──────────────────────────────

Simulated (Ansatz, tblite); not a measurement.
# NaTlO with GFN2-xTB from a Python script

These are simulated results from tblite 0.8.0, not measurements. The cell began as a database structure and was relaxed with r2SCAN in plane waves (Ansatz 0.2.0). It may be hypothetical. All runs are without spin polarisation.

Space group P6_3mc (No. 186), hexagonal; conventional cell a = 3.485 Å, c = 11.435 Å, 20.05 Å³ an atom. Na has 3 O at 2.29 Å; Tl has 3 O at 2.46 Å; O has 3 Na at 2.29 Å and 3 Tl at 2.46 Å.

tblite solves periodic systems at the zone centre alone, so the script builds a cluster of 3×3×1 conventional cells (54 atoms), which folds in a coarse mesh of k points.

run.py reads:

──────────────────────────────

● **Brief**:
What this exercise asks for is the data above, retyped exactly.

● **Answer space**:
Simulated (Ansatz, tblite); not a measurement.
# NaTlO with GFN2-xTB from a Python script

These are simulated results from tblite 0.8.0, not measurements. The cell began as a database structure and was relaxed with r2SCAN in plane waves (Ansatz 0.2.0). It may be hypothetical. All runs are without spin polarisation.

Space group P6_3mc (No. 186), hexagonal; conventional cell a = 3.485 Å, c = 11.435 Å, 20.05 Å³ an atom. Na has 3 O at 2.29 Å; Tl has 3 O at 2.46 Å; O has 3 Na at 2.29 Å and 3 Tl at 2.46 Å.

tblite solves periodic systems at the zone centre alone, so the script builds a cluster of 3×3×1 conventional cells (54 atoms), which folds in a coarse mesh of k points.

run.py reads:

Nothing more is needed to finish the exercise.